* Dataset
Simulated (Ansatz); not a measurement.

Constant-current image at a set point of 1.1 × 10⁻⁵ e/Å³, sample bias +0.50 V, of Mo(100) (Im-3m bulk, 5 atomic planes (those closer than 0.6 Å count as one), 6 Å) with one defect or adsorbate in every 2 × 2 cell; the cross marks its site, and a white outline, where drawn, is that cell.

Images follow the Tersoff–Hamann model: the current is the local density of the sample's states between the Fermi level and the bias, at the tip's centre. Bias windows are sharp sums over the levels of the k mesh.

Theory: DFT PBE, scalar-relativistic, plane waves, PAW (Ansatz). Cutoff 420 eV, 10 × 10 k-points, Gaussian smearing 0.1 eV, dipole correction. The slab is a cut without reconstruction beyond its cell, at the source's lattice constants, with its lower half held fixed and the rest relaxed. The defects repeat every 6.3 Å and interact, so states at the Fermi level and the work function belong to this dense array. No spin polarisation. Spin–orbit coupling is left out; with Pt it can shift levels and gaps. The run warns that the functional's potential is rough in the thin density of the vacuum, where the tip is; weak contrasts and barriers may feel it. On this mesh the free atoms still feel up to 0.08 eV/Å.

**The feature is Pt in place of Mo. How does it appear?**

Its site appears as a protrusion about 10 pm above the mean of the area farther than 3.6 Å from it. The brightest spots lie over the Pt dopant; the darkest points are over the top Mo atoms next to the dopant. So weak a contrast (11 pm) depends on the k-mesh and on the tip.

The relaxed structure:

* Work task
Take the entries above and repeat them. Alter nothing.

* Exercise answer
Simulated (Ansatz); not a measurement.

Constant-current image at a set point of 1.1 × 10⁻⁵ e/Å³, sample bias +0.50 V, of Mo(100) (Im-3m bulk, 5 atomic planes (those closer than 0.6 Å count as one), 6 Å) with one defect or adsorbate in every 2 × 2 cell; the cross marks its site, and a white outline, where drawn, is that cell.

Images follow the Tersoff–Hamann model: the current is the local density of the sample's states between the Fermi level and the bias, at the tip's centre. Bias windows are sharp sums over the levels of the k mesh.

Theory: DFT PBE, scalar-relativistic, plane waves, PAW (Ansatz). Cutoff 420 eV, 10 × 10 k-points, Gaussian smearing 0.1 eV, dipole correction. The slab is a cut without reconstruction beyond its cell, at the source's lattice constants, with its lower half held fixed and the rest relaxed. The defects repeat every 6.3 Å and interact, so states at the Fermi level and the work function belong to this dense array. No spin polarisation. Spin–orbit coupling is left out; with Pt it can shift levels and gaps. The run warns that the functional's potential is rough in the thin density of the vacuum, where the tip is; weak contrasts and barriers may feel it. On this mesh the free atoms still feel up to 0.08 eV/Å.

**The feature is Pt in place of Mo. How does it appear?**

Its site appears as a protrusion about 10 pm above the mean of the area farther than 3.6 Å from it. The brightest spots lie over the Pt dopant; the darkest points are over the top Mo atoms next to the dopant. So weak a contrast (11 pm) depends on the k-mesh and on the tip.

The relaxed structure:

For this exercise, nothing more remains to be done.